++++ Source data
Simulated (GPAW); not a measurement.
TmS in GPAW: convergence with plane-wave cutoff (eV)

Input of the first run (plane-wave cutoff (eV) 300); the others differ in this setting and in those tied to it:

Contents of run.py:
++++++++

Work task:
Reproduce the material in full, with no word added or dropped.

Task output:
Simulated (GPAW); not a measurement.
TmS in GPAW: convergence with plane-wave cutoff (eV)

Input of the first run (plane-wave cutoff (eV) 300); the others differ in this setting and in those tied to it:

Contents of run.py:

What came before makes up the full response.